--- Exercise data Enclosed Below ---
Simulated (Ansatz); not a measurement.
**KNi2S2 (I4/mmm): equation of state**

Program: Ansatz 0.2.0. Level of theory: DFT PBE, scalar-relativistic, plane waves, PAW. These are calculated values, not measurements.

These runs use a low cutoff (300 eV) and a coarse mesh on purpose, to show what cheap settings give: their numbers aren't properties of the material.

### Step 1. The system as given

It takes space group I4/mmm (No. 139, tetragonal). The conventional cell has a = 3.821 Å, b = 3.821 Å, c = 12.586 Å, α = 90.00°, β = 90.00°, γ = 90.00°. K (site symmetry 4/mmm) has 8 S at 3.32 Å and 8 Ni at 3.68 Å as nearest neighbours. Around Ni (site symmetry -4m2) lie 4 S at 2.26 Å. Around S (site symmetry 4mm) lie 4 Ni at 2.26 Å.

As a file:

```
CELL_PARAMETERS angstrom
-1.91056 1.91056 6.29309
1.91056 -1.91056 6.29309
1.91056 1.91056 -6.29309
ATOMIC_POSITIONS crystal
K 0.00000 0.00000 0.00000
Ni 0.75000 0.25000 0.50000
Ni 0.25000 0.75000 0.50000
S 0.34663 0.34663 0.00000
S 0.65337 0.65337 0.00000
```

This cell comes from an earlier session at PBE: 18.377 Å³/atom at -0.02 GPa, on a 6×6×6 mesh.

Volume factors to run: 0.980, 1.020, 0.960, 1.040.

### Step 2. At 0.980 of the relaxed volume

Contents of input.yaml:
--- End of Enclosed Exercise data ---

## Exercise
Starting with the line above that holds "Program: Ansatz 0.2.0." and stopping with the line that holds "### Step 2. At 0.980 of the relaxed volume", reproduce each line exactly, omitting all other lines.

## Task result
Program: Ansatz 0.2.0. Level of theory: DFT PBE, scalar-relativistic, plane waves, PAW. These are calculated values, not measurements.

These runs use a low cutoff (300 eV) and a coarse mesh on purpose, to show what cheap settings give: their numbers aren't properties of the material.

### Step 1. The system as given

It takes space group I4/mmm (No. 139, tetragonal). The conventional cell has a = 3.821 Å, b = 3.821 Å, c = 12.586 Å, α = 90.00°, β = 90.00°, γ = 90.00°. K (site symmetry 4/mmm) has 8 S at 3.32 Å and 8 Ni at 3.68 Å as nearest neighbours. Around Ni (site symmetry -4m2) lie 4 S at 2.26 Å. Around S (site symmetry 4mm) lie 4 Ni at 2.26 Å.

As a file:

```
CELL_PARAMETERS angstrom
-1.91056 1.91056 6.29309
1.91056 -1.91056 6.29309
1.91056 1.91056 -6.29309
ATOMIC_POSITIONS crystal
K 0.00000 0.00000 0.00000
Ni 0.75000 0.25000 0.50000
Ni 0.25000 0.75000 0.50000
S 0.34663 0.34663 0.00000
S 0.65337 0.65337 0.00000
```

This cell comes from an earlier session at PBE: 18.377 Å³/atom at -0.02 GPa, on a 6×6×6 mesh.

Volume factors to run: 0.980, 1.020, 0.960, 1.040.

### Step 2. At 0.980 of the relaxed volume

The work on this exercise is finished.